» **Assigned task**
When you reply, transcribe every line of the data below exactly.

» **Given data**
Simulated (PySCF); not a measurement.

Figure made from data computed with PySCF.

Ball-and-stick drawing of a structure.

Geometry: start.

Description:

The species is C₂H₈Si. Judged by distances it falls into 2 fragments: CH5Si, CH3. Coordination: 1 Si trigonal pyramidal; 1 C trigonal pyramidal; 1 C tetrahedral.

» **Task answer**
Simulated (PySCF); not a measurement.

Figure made from data computed with PySCF.

Ball-and-stick drawing of a structure.

Geometry: start.

Description:

The species is C₂H₈Si. Judged by distances it falls into 2 fragments: CH5Si, CH3. Coordination: 1 Si trigonal pyramidal; 1 C trigonal pyramidal; 1 C tetrahedral.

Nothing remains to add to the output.